** Assigned task **
Reproduce only the top of the records, down to and including the line containing "The numbers are".

◆ ◆ ◆

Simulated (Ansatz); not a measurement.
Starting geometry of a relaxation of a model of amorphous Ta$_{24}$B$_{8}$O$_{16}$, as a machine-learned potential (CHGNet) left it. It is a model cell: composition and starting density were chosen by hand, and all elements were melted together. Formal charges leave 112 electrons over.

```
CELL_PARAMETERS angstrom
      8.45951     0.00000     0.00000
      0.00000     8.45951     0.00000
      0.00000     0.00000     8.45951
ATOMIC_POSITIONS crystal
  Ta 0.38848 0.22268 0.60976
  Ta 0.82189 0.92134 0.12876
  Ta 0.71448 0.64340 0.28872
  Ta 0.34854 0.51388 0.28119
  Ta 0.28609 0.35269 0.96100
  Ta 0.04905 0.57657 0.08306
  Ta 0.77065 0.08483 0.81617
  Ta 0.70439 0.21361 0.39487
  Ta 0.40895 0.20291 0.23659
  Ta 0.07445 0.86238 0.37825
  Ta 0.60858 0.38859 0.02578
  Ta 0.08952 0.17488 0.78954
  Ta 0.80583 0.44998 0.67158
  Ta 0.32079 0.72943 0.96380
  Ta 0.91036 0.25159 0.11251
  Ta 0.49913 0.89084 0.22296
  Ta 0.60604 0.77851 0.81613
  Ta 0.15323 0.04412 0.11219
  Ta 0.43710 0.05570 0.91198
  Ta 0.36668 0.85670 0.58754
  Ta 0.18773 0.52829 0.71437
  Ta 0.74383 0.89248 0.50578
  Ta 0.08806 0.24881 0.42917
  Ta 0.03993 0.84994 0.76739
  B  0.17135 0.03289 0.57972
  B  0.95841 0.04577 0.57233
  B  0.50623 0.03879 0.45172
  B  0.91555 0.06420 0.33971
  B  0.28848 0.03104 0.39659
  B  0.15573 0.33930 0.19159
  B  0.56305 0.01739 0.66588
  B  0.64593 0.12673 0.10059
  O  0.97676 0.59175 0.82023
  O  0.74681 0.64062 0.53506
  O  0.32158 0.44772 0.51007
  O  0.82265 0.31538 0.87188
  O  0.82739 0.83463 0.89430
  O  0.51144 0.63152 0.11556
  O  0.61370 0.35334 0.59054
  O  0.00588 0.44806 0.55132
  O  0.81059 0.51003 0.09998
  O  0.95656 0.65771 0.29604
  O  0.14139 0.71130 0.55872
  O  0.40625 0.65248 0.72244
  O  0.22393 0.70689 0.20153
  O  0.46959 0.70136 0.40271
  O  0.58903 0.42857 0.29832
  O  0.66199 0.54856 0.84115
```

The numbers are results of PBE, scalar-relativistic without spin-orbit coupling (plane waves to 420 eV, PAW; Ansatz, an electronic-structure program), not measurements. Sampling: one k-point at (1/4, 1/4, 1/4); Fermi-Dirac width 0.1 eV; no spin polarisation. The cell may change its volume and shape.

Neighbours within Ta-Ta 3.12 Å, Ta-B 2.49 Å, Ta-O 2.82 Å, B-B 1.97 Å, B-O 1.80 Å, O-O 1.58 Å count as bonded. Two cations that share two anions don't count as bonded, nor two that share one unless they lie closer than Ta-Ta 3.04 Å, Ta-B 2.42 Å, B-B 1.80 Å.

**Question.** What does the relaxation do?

◆ ◆ ◆

** Exercise output **
Simulated (Ansatz); not a measurement.
Starting geometry of a relaxation of a model of amorphous Ta$_{24}$B$_{8}$O$_{16}$, as a machine-learned potential (CHGNet) left it. It is a model cell: composition and starting density were chosen by hand, and all elements were melted together. Formal charges leave 112 electrons over.

```
CELL_PARAMETERS angstrom
      8.45951     0.00000     0.00000
      0.00000     8.45951     0.00000
      0.00000     0.00000     8.45951
ATOMIC_POSITIONS crystal
  Ta 0.38848 0.22268 0.60976
  Ta 0.82189 0.92134 0.12876
  Ta 0.71448 0.64340 0.28872
  Ta 0.34854 0.51388 0.28119
  Ta 0.28609 0.35269 0.96100
  Ta 0.04905 0.57657 0.08306
  Ta 0.77065 0.08483 0.81617
  Ta 0.70439 0.21361 0.39487
  Ta 0.40895 0.20291 0.23659
  Ta 0.07445 0.86238 0.37825
  Ta 0.60858 0.38859 0.02578
  Ta 0.08952 0.17488 0.78954
  Ta 0.80583 0.44998 0.67158
  Ta 0.32079 0.72943 0.96380
  Ta 0.91036 0.25159 0.11251
  Ta 0.49913 0.89084 0.22296
  Ta 0.60604 0.77851 0.81613
  Ta 0.15323 0.04412 0.11219
  Ta 0.43710 0.05570 0.91198
  Ta 0.36668 0.85670 0.58754
  Ta 0.18773 0.52829 0.71437
  Ta 0.74383 0.89248 0.50578
  Ta 0.08806 0.24881 0.42917
  Ta 0.03993 0.84994 0.76739
  B  0.17135 0.03289 0.57972
  B  0.95841 0.04577 0.57233
  B  0.50623 0.03879 0.45172
  B  0.91555 0.06420 0.33971
  B  0.28848 0.03104 0.39659
  B  0.15573 0.33930 0.19159
  B  0.56305 0.01739 0.66588
  B  0.64593 0.12673 0.10059
  O  0.97676 0.59175 0.82023
  O  0.74681 0.64062 0.53506
  O  0.32158 0.44772 0.51007
  O  0.82265 0.31538 0.87188
  O  0.82739 0.83463 0.89430
  O  0.51144 0.63152 0.11556
  O  0.61370 0.35334 0.59054
  O  0.00588 0.44806 0.55132
  O  0.81059 0.51003 0.09998
  O  0.95656 0.65771 0.29604
  O  0.14139 0.71130 0.55872
  O  0.40625 0.65248 0.72244
  O  0.22393 0.70689 0.20153
  O  0.46959 0.70136 0.40271
  O  0.58903 0.42857 0.29832
  O  0.66199 0.54856 0.84115
```

The numbers are results of PBE, scalar-relativistic without spin-orbit coupling (plane waves to 420 eV, PAW; Ansatz, an electronic-structure program), not measurements. Sampling: one k-point at (1/4, 1/4, 1/4); Fermi-Dirac width 0.1 eV; no spin polarisation. The cell may change its volume and shape.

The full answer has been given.